++++ Dataset excerpts
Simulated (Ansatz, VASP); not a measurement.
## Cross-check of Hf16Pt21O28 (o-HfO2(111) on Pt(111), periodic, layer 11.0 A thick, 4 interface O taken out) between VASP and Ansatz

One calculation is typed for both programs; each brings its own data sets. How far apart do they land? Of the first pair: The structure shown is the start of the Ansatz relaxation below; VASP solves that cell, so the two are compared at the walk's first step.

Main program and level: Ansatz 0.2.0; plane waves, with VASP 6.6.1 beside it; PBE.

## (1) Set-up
++++++++

> **Exercise**:
Everything in the data must be repeated exactly; leave no line out.

> **Exercise answer**:
Simulated (Ansatz, VASP); not a measurement.
## Cross-check of Hf16Pt21O28 (o-HfO2(111) on Pt(111), periodic, layer 11.0 A thick, 4 interface O taken out) between VASP and Ansatz

One calculation is typed for both programs; each brings its own data sets. How far apart do they land? Of the first pair: The structure shown is the start of the Ansatz relaxation below; VASP solves that cell, so the two are compared at the walk's first step.

Main program and level: Ansatz 0.2.0; plane waves, with VASP 6.6.1 beside it; PBE.

## (1) Set-up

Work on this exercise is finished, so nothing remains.